■ **Excerpted data**
· · · ·
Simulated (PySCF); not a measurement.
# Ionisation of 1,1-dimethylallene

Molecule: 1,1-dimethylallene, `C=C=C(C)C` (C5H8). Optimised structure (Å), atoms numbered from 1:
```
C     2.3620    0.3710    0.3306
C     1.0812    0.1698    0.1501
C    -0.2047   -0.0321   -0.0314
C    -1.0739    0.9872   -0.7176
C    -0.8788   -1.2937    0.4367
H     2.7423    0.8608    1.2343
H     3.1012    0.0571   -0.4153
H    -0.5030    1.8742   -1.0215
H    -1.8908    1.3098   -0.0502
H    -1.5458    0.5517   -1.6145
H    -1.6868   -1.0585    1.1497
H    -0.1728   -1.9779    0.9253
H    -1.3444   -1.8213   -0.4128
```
· · · ·

■ **Assigned task**
Nothing is to be left out when the listing is copied, and every line must match exactly.

■ **Answer box**
Simulated (PySCF); not a measurement.
# Ionisation of 1,1-dimethylallene

Molecule: 1,1-dimethylallene, `C=C=C(C)C` (C5H8). Optimised structure (Å), atoms numbered from 1:
```
C     2.3620    0.3710    0.3306
C     1.0812    0.1698    0.1501
C    -0.2047   -0.0321   -0.0314
C    -1.0739    0.9872   -0.7176
C    -0.8788   -1.2937    0.4367
H     2.7423    0.8608    1.2343
H     3.1012    0.0571   -0.4153
H    -0.5030    1.8742   -1.0215
H    -1.8908    1.3098   -0.0502
H    -1.5458    0.5517   -1.6145
H    -1.6868   -1.0585    1.1497
H    -0.1728   -1.9779    0.9253
H    -1.3444   -1.8213   -0.4128
```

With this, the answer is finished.